-- Assigned task --
All of the data below needs to be set down once more, exactly as written.

-- Listed records --
-------
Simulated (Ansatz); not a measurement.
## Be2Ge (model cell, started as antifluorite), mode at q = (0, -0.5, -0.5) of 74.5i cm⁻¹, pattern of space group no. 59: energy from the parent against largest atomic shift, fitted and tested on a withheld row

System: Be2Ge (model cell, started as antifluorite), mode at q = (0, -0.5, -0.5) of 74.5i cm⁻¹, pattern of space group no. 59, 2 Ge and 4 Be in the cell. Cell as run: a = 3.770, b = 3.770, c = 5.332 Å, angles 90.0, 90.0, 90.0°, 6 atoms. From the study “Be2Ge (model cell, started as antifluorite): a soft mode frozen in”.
-------

-- Problem solution --
Simulated (Ansatz); not a measurement.
## Be2Ge (model cell, started as antifluorite), mode at q = (0, -0.5, -0.5) of 74.5i cm⁻¹, pattern of space group no. 59: energy from the parent against largest atomic shift, fitted and tested on a withheld row

System: Be2Ge (model cell, started as antifluorite), mode at q = (0, -0.5, -0.5) of 74.5i cm⁻¹, pattern of space group no. 59, 2 Ge and 4 Be in the cell. Cell as run: a = 3.770, b = 3.770, c = 5.332 Å, angles 90.0, 90.0, 90.0°, 6 atoms. From the study “Be2Ge (model cell, started as antifluorite): a soft mode frozen in”.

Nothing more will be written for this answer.